Action item
When you reach the entries below, transcribe each line word for word.

Extracted information
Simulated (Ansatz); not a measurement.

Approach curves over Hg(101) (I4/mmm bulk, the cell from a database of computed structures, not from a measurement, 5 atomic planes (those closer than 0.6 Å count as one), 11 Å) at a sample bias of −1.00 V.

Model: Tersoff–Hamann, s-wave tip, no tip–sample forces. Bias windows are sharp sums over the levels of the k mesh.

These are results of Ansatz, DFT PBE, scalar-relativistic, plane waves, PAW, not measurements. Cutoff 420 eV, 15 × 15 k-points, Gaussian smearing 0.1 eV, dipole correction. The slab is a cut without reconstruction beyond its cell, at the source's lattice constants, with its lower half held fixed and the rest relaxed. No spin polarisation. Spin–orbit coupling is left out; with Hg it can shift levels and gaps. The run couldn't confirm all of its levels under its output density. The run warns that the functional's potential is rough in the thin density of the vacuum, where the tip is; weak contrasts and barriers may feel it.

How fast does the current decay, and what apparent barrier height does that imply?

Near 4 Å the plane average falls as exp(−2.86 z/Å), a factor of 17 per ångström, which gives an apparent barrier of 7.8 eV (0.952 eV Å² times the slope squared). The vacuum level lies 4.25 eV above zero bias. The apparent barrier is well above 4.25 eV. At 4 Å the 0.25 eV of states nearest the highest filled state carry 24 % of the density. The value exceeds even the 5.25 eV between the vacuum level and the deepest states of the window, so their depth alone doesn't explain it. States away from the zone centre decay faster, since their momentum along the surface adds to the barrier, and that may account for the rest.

Task response
Simulated (Ansatz); not a measurement.

Approach curves over Hg(101) (I4/mmm bulk, the cell from a database of computed structures, not from a measurement, 5 atomic planes (those closer than 0.6 Å count as one), 11 Å) at a sample bias of −1.00 V.

Model: Tersoff–Hamann, s-wave tip, no tip–sample forces. Bias windows are sharp sums over the levels of the k mesh.

These are results of Ansatz, DFT PBE, scalar-relativistic, plane waves, PAW, not measurements. Cutoff 420 eV, 15 × 15 k-points, Gaussian smearing 0.1 eV, dipole correction. The slab is a cut without reconstruction beyond its cell, at the source's lattice constants, with its lower half held fixed and the rest relaxed. No spin polarisation. Spin–orbit coupling is left out; with Hg it can shift levels and gaps. The run couldn't confirm all of its levels under its output density. The run warns that the functional's potential is rough in the thin density of the vacuum, where the tip is; weak contrasts and barriers may feel it.

How fast does the current decay, and what apparent barrier height does that imply?

Near 4 Å the plane average falls as exp(−2.86 z/Å), a factor of 17 per ångström, which gives an apparent barrier of 7.8 eV (0.952 eV Å² times the slope squared). The vacuum level lies 4.25 eV above zero bias. The apparent barrier is well above 4.25 eV. At 4 Å the 0.25 eV of states nearest the highest filled state carry 24 % of the density. The value exceeds even the 5.25 eV between the vacuum level and the deepest states of the window, so their depth alone doesn't explain it. States away from the zone centre decay faster, since their momentum along the surface adds to the barrier, and that may account for the rest.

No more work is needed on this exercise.